___ Data supplied
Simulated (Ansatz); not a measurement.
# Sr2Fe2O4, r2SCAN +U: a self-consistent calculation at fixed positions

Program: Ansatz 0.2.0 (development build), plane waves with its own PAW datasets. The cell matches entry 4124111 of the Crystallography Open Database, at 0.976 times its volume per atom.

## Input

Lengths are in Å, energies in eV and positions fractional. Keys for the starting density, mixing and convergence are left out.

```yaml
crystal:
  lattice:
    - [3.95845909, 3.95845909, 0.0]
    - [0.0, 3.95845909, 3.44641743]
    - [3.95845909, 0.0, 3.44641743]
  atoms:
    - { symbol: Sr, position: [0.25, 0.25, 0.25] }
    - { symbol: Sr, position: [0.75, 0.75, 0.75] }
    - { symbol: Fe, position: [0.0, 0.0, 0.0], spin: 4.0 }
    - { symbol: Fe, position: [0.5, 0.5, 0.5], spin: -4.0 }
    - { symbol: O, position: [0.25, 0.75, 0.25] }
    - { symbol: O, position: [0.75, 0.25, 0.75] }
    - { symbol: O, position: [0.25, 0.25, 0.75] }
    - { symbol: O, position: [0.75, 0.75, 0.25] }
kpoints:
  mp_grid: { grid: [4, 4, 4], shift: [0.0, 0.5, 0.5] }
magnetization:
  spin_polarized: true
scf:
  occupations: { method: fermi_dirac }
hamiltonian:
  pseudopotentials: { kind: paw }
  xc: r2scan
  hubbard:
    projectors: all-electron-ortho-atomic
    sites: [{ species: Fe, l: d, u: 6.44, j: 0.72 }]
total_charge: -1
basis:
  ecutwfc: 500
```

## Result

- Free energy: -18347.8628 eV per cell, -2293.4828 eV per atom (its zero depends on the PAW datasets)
______

§ Required action
Repeat all the material, keeping each line identical.

§ Your response
Simulated (Ansatz); not a measurement.
# Sr2Fe2O4, r2SCAN +U: a self-consistent calculation at fixed positions

Program: Ansatz 0.2.0 (development build), plane waves with its own PAW datasets. The cell matches entry 4124111 of the Crystallography Open Database, at 0.976 times its volume per atom.

## Input

Lengths are in Å, energies in eV and positions fractional. Keys for the starting density, mixing and convergence are left out.

```yaml
crystal:
  lattice:
    - [3.95845909, 3.95845909, 0.0]
    - [0.0, 3.95845909, 3.44641743]
    - [3.95845909, 0.0, 3.44641743]
  atoms:
    - { symbol: Sr, position: [0.25, 0.25, 0.25] }
    - { symbol: Sr, position: [0.75, 0.75, 0.75] }
    - { symbol: Fe, position: [0.0, 0.0, 0.0], spin: 4.0 }
    - { symbol: Fe, position: [0.5, 0.5, 0.5], spin: -4.0 }
    - { symbol: O, position: [0.25, 0.75, 0.25] }
    - { symbol: O, position: [0.75, 0.25, 0.75] }
    - { symbol: O, position: [0.25, 0.25, 0.75] }
    - { symbol: O, position: [0.75, 0.75, 0.25] }
kpoints:
  mp_grid: { grid: [4, 4, 4], shift: [0.0, 0.5, 0.5] }
magnetization:
  spin_polarized: true
scf:
  occupations: { method: fermi_dirac }
hamiltonian:
  pseudopotentials: { kind: paw }
  xc: r2scan
  hubbard:
    projectors: all-electron-ortho-atomic
    sites: [{ species: Fe, l: d, u: 6.44, j: 0.72 }]
total_charge: -1
basis:
  ecutwfc: 500
```

## Result

- Free energy: -18347.8628 eV per cell, -2293.4828 eV per atom (its zero depends on the PAW datasets)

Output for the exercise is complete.